→ EXERCISE DATA
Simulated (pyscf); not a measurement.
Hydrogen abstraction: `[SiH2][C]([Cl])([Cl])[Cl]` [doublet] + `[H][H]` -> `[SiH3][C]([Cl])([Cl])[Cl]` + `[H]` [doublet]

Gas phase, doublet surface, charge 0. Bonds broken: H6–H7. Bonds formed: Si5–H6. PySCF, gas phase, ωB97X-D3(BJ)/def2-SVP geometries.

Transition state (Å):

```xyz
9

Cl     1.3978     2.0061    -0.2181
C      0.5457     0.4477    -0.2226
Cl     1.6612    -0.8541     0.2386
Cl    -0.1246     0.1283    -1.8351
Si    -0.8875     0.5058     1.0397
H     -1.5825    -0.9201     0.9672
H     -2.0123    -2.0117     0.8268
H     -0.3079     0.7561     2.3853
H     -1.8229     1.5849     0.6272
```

→ ACTION ITEM
Repeat each entry exactly.

→ RESPONSE AREA
Simulated (pyscf); not a measurement.
Hydrogen abstraction: `[SiH2][C]([Cl])([Cl])[Cl]` [doublet] + `[H][H]` -> `[SiH3][C]([Cl])([Cl])[Cl]` + `[H]` [doublet]

Gas phase, doublet surface, charge 0. Bonds broken: H6–H7. Bonds formed: Si5–H6. PySCF, gas phase, ωB97X-D3(BJ)/def2-SVP geometries.

Transition state (Å):

```xyz
9

Cl     1.3978     2.0061    -0.2181
C      0.5457     0.4477    -0.2226
Cl     1.6612    -0.8541     0.2386
Cl    -0.1246     0.1283    -1.8351
Si    -0.8875     0.5058     1.0397
H     -1.5825    -0.9201     0.9672
H     -2.0123    -2.0117     0.8268
H     -0.3079     0.7561     2.3853
H     -1.8229     1.5849     0.6272
```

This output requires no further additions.